####################

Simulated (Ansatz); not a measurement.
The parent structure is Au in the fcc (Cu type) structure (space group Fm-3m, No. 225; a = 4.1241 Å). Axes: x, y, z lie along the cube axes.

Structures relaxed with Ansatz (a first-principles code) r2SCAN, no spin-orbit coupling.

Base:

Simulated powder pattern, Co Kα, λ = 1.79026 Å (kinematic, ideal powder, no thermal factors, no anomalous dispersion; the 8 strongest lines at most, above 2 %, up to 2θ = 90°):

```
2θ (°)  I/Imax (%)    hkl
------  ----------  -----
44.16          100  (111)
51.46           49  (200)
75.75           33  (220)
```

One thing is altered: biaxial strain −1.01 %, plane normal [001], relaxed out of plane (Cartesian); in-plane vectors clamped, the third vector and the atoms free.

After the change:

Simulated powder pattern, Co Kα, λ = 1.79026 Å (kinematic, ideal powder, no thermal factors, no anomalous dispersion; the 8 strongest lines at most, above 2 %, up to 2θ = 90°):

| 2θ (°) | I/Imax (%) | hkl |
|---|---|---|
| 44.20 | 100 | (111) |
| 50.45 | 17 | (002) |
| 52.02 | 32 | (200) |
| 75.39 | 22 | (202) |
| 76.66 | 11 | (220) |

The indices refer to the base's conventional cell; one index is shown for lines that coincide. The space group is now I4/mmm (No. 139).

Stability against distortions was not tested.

####################

== WORK TASK ==
Exact reproduction is required: output the lines from the start of the entries above through the line with "The indices refer".

== REPLY ==
Simulated (Ansatz); not a measurement.
The parent structure is Au in the fcc (Cu type) structure (space group Fm-3m, No. 225; a = 4.1241 Å). Axes: x, y, z lie along the cube axes.

Structures relaxed with Ansatz (a first-principles code) r2SCAN, no spin-orbit coupling.

Base:

Simulated powder pattern, Co Kα, λ = 1.79026 Å (kinematic, ideal powder, no thermal factors, no anomalous dispersion; the 8 strongest lines at most, above 2 %, up to 2θ = 90°):

```
2θ (°)  I/Imax (%)    hkl
------  ----------  -----
44.16          100  (111)
51.46           49  (200)
75.75           33  (220)
```

One thing is altered: biaxial strain −1.01 %, plane normal [001], relaxed out of plane (Cartesian); in-plane vectors clamped, the third vector and the atoms free.

After the change:

Simulated powder pattern, Co Kα, λ = 1.79026 Å (kinematic, ideal powder, no thermal factors, no anomalous dispersion; the 8 strongest lines at most, above 2 %, up to 2θ = 90°):

| 2θ (°) | I/Imax (%) | hkl |
|---|---|---|
| 44.20 | 100 | (111) |
| 50.45 | 17 | (002) |
| 52.02 | 32 | (200) |
| 75.39 | 22 | (202) |
| 76.66 | 11 | (220) |

The indices refer to the base's conventional cell; one index is shown for lines that coincide. The space group is now I4/mmm (No. 139).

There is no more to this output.